- _Information_:
┌──
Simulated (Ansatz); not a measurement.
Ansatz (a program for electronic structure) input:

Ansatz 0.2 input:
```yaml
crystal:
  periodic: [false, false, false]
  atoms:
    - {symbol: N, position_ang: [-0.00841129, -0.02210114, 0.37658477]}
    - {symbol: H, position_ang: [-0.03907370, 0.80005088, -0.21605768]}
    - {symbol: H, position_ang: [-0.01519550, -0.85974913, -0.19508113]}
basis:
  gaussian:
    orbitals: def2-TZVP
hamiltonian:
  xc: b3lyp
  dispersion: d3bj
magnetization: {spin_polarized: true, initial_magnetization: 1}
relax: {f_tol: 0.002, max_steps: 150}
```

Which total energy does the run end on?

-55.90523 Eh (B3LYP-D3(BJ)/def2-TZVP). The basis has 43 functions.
└──

Return exactly, please, the lines of the material from the first one down to and including the line where "Which total energy does the run end on?" appears.

Simulated (Ansatz); not a measurement.
Ansatz (a program for electronic structure) input:

Ansatz 0.2 input:
```yaml
crystal:
  periodic: [false, false, false]
  atoms:
    - {symbol: N, position_ang: [-0.00841129, -0.02210114, 0.37658477]}
    - {symbol: H, position_ang: [-0.03907370, 0.80005088, -0.21605768]}
    - {symbol: H, position_ang: [-0.01519550, -0.85974913, -0.19508113]}
basis:
  gaussian:
    orbitals: def2-TZVP
hamiltonian:
  xc: b3lyp
  dispersion: d3bj
magnetization: {spin_polarized: true, initial_magnetization: 1}
relax: {f_tol: 0.002, max_steps: 150}
```

Which total energy does the run end on?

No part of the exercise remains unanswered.